### Task item
Using the listing below, copy exactly the lines from the one containing "1.000 | 0.000 | 0.000 |" to the one containing "## 3. Grid point (−0.595 Å, −7.0 %)", both lines included, and no others.

### Dataset entries
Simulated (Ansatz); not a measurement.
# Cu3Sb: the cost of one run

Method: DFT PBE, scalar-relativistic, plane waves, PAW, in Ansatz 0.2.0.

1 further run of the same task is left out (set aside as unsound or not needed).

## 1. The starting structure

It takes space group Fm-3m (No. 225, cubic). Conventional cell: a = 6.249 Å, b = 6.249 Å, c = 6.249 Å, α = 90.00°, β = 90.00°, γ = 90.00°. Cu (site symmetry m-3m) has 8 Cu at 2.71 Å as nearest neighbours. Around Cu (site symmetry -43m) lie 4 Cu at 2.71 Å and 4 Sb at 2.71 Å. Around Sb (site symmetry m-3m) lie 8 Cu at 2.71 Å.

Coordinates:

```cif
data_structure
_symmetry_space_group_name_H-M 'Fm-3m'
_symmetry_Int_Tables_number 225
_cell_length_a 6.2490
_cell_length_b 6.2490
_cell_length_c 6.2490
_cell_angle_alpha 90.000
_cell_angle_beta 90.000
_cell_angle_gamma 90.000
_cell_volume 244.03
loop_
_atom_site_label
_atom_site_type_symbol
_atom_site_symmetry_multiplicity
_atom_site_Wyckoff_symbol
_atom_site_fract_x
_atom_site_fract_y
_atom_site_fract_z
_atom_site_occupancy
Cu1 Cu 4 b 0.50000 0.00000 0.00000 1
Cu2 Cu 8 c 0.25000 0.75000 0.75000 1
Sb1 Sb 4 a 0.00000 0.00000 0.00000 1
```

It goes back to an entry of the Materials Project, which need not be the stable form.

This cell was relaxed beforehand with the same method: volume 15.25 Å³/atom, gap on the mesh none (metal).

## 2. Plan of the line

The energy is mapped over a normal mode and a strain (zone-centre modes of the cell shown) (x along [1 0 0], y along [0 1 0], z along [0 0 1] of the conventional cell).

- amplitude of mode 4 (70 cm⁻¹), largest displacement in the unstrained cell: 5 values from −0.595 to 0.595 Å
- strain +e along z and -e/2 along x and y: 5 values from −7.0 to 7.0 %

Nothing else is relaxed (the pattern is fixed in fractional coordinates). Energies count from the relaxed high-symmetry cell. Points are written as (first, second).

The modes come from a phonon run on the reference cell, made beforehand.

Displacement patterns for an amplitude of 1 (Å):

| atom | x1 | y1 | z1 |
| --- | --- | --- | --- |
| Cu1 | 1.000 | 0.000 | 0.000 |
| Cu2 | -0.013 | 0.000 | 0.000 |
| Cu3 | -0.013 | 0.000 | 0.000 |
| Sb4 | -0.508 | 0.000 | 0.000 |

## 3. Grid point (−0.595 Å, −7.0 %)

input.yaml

### Worked solution
| Cu1 | 1.000 | 0.000 | 0.000 |
| Cu2 | -0.013 | 0.000 | 0.000 |
| Cu3 | -0.013 | 0.000 | 0.000 |
| Sb4 | -0.508 | 0.000 | 0.000 |

## 3. Grid point (−0.595 Å, −7.0 %)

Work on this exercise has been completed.